> **Exercise**
Retype, word for word, every line from the one holding "0.0000 | 0.0000 |" through the one holding "Problem. Predict cell, gap" in the entries below, both included, and only those lines.

> **Dataset content**
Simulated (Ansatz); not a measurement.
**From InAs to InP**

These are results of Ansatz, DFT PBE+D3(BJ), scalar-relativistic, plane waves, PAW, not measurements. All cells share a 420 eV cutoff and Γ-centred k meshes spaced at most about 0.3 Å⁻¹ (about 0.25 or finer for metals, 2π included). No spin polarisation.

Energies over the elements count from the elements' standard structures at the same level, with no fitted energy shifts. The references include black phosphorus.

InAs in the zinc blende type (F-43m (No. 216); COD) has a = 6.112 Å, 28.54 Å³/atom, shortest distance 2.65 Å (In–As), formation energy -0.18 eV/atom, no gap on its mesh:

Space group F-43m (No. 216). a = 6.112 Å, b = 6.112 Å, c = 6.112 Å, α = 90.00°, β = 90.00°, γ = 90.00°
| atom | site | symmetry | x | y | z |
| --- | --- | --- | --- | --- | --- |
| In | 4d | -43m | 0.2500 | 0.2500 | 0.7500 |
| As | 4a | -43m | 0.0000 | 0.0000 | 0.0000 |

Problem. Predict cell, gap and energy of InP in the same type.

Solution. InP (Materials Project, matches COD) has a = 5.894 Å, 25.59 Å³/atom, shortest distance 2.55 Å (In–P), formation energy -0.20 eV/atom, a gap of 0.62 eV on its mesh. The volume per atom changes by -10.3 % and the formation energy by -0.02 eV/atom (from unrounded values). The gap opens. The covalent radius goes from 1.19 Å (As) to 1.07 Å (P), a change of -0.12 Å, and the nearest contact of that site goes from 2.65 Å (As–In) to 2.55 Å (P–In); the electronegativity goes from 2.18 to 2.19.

> **Written reply**
| As | 4a | -43m | 0.0000 | 0.0000 | 0.0000 |

Problem. Predict cell, gap and energy of InP in the same type.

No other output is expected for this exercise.